**** DATASET EXTRACT ****

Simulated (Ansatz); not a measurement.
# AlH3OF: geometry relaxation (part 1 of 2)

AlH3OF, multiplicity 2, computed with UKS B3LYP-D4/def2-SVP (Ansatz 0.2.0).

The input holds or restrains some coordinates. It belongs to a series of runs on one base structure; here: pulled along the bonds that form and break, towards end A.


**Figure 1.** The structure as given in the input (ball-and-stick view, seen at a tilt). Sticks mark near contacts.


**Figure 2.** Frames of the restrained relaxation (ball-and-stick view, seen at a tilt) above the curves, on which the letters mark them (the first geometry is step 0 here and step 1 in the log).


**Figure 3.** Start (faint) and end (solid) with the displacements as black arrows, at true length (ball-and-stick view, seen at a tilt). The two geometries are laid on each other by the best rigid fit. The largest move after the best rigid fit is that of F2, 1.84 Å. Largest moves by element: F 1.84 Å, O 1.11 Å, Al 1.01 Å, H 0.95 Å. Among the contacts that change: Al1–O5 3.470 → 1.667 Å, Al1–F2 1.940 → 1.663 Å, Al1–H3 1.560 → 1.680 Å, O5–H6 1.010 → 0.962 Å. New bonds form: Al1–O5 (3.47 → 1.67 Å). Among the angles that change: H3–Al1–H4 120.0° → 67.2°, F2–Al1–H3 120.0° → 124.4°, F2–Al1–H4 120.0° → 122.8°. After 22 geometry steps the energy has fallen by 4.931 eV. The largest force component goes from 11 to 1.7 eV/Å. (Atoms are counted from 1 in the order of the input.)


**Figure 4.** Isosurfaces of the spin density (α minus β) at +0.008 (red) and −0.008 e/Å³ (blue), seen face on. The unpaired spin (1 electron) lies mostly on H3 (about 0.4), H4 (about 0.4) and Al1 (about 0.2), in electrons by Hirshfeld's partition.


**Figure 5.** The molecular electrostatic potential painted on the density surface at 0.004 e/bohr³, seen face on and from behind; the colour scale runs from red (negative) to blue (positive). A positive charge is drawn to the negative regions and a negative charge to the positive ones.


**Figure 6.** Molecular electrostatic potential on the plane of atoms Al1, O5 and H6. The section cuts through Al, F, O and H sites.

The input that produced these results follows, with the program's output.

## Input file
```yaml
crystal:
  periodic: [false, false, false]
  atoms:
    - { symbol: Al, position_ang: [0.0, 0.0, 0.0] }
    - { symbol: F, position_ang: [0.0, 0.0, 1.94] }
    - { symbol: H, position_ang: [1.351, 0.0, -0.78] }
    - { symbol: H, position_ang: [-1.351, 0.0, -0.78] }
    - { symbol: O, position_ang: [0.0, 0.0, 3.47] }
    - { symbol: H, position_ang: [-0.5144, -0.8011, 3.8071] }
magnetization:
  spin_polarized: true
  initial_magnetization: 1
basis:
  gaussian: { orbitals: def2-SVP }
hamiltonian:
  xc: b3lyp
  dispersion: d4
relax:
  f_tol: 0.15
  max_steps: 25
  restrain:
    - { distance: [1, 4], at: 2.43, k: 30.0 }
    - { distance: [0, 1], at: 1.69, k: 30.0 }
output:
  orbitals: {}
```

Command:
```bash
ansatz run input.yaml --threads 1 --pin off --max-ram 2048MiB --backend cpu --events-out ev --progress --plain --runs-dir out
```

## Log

****

ACTION ITEM: Copy, please, exactly the lines that start at the first line of the data and end at the line containing "of the input.)", both kept and no others.

EXERCISE RESPONSE:
Simulated (Ansatz); not a measurement.
# AlH3OF: geometry relaxation (part 1 of 2)

AlH3OF, multiplicity 2, computed with UKS B3LYP-D4/def2-SVP (Ansatz 0.2.0).

The input holds or restrains some coordinates. It belongs to a series of runs on one base structure; here: pulled along the bonds that form and break, towards end A.


**Figure 1.** The structure as given in the input (ball-and-stick view, seen at a tilt). Sticks mark near contacts.


**Figure 2.** Frames of the restrained relaxation (ball-and-stick view, seen at a tilt) above the curves, on which the letters mark them (the first geometry is step 0 here and step 1 in the log).


**Figure 3.** Start (faint) and end (solid) with the displacements as black arrows, at true length (ball-and-stick view, seen at a tilt). The two geometries are laid on each other by the best rigid fit. The largest move after the best rigid fit is that of F2, 1.84 Å. Largest moves by element: F 1.84 Å, O 1.11 Å, Al 1.01 Å, H 0.95 Å. Among the contacts that change: Al1–O5 3.470 → 1.667 Å, Al1–F2 1.940 → 1.663 Å, Al1–H3 1.560 → 1.680 Å, O5–H6 1.010 → 0.962 Å. New bonds form: Al1–O5 (3.47 → 1.67 Å). Among the angles that change: H3–Al1–H4 120.0° → 67.2°, F2–Al1–H3 120.0° → 124.4°, F2–Al1–H4 120.0° → 122.8°. After 22 geometry steps the energy has fallen by 4.931 eV. The largest force component goes from 11 to 1.7 eV/Å. (Atoms are counted from 1 in the order of the input.)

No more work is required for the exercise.